------------------------------------------------
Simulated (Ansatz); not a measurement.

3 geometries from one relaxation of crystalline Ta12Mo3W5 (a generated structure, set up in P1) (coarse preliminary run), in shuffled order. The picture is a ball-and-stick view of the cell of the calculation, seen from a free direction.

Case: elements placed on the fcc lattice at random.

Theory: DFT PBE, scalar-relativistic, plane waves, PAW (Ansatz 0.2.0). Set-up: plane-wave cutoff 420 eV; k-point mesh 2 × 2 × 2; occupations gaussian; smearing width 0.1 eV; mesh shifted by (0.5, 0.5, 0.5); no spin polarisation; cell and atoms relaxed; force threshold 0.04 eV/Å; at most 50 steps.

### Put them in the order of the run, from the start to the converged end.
------------------------------------------------

● **Work item**:
Output the entries verbatim.

● **Response**:
Simulated (Ansatz); not a measurement.

3 geometries from one relaxation of crystalline Ta12Mo3W5 (a generated structure, set up in P1) (coarse preliminary run), in shuffled order. The picture is a ball-and-stick view of the cell of the calculation, seen from a free direction.

Case: elements placed on the fcc lattice at random.

Theory: DFT PBE, scalar-relativistic, plane waves, PAW (Ansatz 0.2.0). Set-up: plane-wave cutoff 420 eV; k-point mesh 2 × 2 × 2; occupations gaussian; smearing width 0.1 eV; mesh shifted by (0.5, 0.5, 0.5); no spin polarisation; cell and atoms relaxed; force threshold 0.04 eV/Å; at most 50 steps.

### Put them in the order of the run, from the start to the converged end.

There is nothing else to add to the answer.